[[ Supplied information open ]]

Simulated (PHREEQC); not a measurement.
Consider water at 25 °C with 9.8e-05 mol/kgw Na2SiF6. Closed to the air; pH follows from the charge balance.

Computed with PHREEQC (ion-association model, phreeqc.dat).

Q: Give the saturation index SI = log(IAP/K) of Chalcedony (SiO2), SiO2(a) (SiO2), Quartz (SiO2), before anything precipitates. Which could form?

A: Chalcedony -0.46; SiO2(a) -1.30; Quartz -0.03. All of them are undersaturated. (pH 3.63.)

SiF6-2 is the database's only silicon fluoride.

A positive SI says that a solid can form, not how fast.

[[ Supplied information closed ]]

Reproduce each line above exactly.

• [Exercise solution]:
Simulated (PHREEQC); not a measurement.
Consider water at 25 °C with 9.8e-05 mol/kgw Na2SiF6. Closed to the air; pH follows from the charge balance.

Computed with PHREEQC (ion-association model, phreeqc.dat).

Q: Give the saturation index SI = log(IAP/K) of Chalcedony (SiO2), SiO2(a) (SiO2), Quartz (SiO2), before anything precipitates. Which could form?

A: Chalcedony -0.46; SiO2(a) -1.30; Quartz -0.03. All of them are undersaturated. (pH 3.63.)

SiF6-2 is the database's only silicon fluoride.

A positive SI says that a solid can form, not how fast.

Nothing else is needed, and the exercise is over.